==================================================

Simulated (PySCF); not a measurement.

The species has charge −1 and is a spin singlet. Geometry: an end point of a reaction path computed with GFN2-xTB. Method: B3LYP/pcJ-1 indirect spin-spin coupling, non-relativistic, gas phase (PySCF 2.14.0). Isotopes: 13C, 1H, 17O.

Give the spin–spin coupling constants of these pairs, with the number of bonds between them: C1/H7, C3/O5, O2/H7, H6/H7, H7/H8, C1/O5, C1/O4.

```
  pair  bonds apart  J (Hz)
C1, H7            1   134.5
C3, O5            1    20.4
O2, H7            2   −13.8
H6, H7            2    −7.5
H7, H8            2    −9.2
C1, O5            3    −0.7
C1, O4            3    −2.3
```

==================================================

■ WORK ITEM:
Exactly those lines that run from the start of the listing to the line containing "The species has" should be output, and no others.

■ WRITTEN REPLY:
Simulated (PySCF); not a measurement.

The species has charge −1 and is a spin singlet. Geometry: an end point of a reaction path computed with GFN2-xTB. Method: B3LYP/pcJ-1 indirect spin-spin coupling, non-relativistic, gas phase (PySCF 2.14.0). Isotopes: 13C, 1H, 17O.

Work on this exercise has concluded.